Action item: Only one stretch of the records below is wanted: the lines from the one holding "1.825 | single |" through the one holding "### Electronic properties". Return it exactly, both ends included.

»»
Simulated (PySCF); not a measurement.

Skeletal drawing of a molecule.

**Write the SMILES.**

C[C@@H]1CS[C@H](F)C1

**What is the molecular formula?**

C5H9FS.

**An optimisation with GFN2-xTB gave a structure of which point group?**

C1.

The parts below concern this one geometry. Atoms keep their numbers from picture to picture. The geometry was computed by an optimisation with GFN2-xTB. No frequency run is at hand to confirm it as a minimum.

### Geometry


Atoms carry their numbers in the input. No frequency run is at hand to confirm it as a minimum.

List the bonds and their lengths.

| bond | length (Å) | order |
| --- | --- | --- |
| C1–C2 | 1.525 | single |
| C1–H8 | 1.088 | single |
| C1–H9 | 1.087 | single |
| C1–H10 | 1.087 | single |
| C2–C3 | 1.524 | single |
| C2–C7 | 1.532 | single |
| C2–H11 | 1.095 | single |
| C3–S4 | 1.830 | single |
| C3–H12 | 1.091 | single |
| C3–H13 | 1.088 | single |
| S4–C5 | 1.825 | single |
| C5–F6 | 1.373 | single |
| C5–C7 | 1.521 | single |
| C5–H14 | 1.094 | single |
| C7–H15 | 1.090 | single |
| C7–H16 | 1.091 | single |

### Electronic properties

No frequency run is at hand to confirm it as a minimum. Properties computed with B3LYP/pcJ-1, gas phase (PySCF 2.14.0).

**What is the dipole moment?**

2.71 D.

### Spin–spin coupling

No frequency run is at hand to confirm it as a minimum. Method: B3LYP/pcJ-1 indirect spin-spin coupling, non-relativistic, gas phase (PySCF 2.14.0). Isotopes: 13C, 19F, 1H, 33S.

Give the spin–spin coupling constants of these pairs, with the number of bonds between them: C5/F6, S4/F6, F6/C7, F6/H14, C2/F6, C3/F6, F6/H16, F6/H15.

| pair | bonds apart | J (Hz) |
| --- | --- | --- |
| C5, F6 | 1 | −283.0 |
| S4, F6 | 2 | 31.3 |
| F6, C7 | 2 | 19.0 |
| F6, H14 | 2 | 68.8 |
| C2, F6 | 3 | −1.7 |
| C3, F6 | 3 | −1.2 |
««

Task answer:
| S4–C5 | 1.825 | single |
| C5–F6 | 1.373 | single |
| C5–C7 | 1.521 | single |
| C5–H14 | 1.094 | single |
| C7–H15 | 1.090 | single |
| C7–H16 | 1.091 | single |

### Electronic properties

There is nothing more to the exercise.